**Work task:** The reply should consist of the full listing, repeated word for word.

**Listed entries:**

== == ==

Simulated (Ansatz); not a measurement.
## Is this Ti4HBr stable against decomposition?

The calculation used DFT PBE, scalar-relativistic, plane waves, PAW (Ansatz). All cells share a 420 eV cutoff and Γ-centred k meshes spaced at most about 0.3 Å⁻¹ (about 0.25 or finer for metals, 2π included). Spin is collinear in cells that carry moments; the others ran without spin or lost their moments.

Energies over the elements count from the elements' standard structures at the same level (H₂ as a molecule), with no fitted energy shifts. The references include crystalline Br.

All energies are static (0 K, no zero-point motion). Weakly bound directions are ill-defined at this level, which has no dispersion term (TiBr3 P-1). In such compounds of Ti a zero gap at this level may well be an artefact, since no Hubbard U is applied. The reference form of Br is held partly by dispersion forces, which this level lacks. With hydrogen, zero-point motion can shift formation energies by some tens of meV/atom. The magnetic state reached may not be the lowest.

== == ==

**Exercise solution:**
Simulated (Ansatz); not a measurement.
## Is this Ti4HBr stable against decomposition?

The calculation used DFT PBE, scalar-relativistic, plane waves, PAW (Ansatz). All cells share a 420 eV cutoff and Γ-centred k meshes spaced at most about 0.3 Å⁻¹ (about 0.25 or finer for metals, 2π included). Spin is collinear in cells that carry moments; the others ran without spin or lost their moments.

Energies over the elements count from the elements' standard structures at the same level (H₂ as a molecule), with no fitted energy shifts. The references include crystalline Br.

All energies are static (0 K, no zero-point motion). Weakly bound directions are ill-defined at this level, which has no dispersion term (TiBr3 P-1). In such compounds of Ti a zero gap at this level may well be an artefact, since no Hubbard U is applied. The reference form of Br is held partly by dispersion forces, which this level lacks. With hydrogen, zero-point motion can shift formation energies by some tens of meV/atom. The magnetic state reached may not be the lowest.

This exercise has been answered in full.